ASSIGNED TASK: Print the first line of the material below and each line after it, exactly as written, ending with the line that contains "## (1) The cell of the first run".

DATA LISTING:
□ □ □ □ □
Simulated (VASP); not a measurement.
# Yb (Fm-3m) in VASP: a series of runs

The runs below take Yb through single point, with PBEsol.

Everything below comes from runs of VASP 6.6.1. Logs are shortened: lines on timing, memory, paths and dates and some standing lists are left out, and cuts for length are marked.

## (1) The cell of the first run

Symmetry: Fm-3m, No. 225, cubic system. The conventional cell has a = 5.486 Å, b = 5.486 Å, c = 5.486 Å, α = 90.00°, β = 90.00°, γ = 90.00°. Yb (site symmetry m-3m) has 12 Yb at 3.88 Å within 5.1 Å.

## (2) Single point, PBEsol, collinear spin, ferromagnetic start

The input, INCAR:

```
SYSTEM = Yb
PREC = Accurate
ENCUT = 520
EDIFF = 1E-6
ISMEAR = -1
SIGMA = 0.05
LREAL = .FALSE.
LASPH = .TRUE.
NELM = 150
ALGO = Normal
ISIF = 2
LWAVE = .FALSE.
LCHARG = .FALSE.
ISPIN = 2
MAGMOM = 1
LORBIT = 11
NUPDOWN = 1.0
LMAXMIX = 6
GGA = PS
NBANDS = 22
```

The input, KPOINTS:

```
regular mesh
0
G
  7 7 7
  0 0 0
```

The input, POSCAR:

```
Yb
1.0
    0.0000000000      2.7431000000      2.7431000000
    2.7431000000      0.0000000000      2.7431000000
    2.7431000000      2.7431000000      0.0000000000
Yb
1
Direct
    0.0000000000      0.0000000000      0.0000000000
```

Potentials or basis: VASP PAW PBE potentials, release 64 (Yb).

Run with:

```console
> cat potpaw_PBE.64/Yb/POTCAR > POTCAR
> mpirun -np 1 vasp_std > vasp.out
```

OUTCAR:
□ □ □ □ □

WRITTEN SOLUTION:
Simulated (VASP); not a measurement.
# Yb (Fm-3m) in VASP: a series of runs

The runs below take Yb through single point, with PBEsol.

Everything below comes from runs of VASP 6.6.1. Logs are shortened: lines on timing, memory, paths and dates and some standing lists are left out, and cuts for length are marked.

## (1) The cell of the first run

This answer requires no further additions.